### DATA UNDER STUDY
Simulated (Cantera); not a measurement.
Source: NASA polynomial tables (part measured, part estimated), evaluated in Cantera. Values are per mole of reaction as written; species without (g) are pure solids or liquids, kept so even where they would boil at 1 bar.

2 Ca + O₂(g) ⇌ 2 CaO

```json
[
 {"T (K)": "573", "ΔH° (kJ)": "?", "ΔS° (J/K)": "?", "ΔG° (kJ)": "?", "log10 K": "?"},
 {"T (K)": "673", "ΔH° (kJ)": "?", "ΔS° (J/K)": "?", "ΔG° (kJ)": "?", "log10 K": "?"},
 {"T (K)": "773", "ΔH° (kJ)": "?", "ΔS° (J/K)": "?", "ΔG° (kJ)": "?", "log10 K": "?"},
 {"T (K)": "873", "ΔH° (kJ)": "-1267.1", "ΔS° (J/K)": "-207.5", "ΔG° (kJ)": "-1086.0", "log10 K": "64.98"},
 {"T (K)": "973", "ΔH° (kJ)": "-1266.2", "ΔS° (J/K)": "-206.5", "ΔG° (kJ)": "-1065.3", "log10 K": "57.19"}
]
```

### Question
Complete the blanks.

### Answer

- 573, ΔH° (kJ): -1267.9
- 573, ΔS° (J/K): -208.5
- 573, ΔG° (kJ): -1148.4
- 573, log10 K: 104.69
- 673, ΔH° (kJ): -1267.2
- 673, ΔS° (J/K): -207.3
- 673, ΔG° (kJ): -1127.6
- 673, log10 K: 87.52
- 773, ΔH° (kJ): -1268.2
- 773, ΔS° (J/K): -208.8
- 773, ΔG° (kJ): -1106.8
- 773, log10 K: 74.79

### WORK TASK
The reply should hold only the lines from the first line of the listing above through the line with "- 773, ΔG° (kJ): -1106.8", each copied exactly.

### RESPONSE AREA
Simulated (Cantera); not a measurement.
Source: NASA polynomial tables (part measured, part estimated), evaluated in Cantera. Values are per mole of reaction as written; species without (g) are pure solids or liquids, kept so even where they would boil at 1 bar.

2 Ca + O₂(g) ⇌ 2 CaO

```json
[
 {"T (K)": "573", "ΔH° (kJ)": "?", "ΔS° (J/K)": "?", "ΔG° (kJ)": "?", "log10 K": "?"},
 {"T (K)": "673", "ΔH° (kJ)": "?", "ΔS° (J/K)": "?", "ΔG° (kJ)": "?", "log10 K": "?"},
 {"T (K)": "773", "ΔH° (kJ)": "?", "ΔS° (J/K)": "?", "ΔG° (kJ)": "?", "log10 K": "?"},
 {"T (K)": "873", "ΔH° (kJ)": "-1267.1", "ΔS° (J/K)": "-207.5", "ΔG° (kJ)": "-1086.0", "log10 K": "64.98"},
 {"T (K)": "973", "ΔH° (kJ)": "-1266.2", "ΔS° (J/K)": "-206.5", "ΔG° (kJ)": "-1065.3", "log10 K": "57.19"}
]
```

### Question
Complete the blanks.

### Answer

- 573, ΔH° (kJ): -1267.9
- 573, ΔS° (J/K): -208.5
- 573, ΔG° (kJ): -1148.4
- 573, log10 K: 104.69
- 673, ΔH° (kJ): -1267.2
- 673, ΔS° (J/K): -207.3
- 673, ΔG° (kJ): -1127.6
- 673, log10 K: 87.52
- 773, ΔH° (kJ): -1268.2
- 773, ΔS° (J/K): -208.8
- 773, ΔG° (kJ): -1106.8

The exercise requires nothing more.